---*---
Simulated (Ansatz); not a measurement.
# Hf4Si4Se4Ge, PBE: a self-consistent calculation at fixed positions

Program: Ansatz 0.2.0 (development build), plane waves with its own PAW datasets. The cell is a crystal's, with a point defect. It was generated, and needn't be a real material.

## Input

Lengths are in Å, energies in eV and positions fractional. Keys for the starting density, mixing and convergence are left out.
---*---

WORK TASK => Copy out every entry exactly.

ANSWER SECTION =>
Simulated (Ansatz); not a measurement.
# Hf4Si4Se4Ge, PBE: a self-consistent calculation at fixed positions

Program: Ansatz 0.2.0 (development build), plane waves with its own PAW datasets. The cell is a crystal's, with a point defect. It was generated, and needn't be a real material.

## Input

Lengths are in Å, energies in eV and positions fractional. Keys for the starting density, mixing and convergence are left out.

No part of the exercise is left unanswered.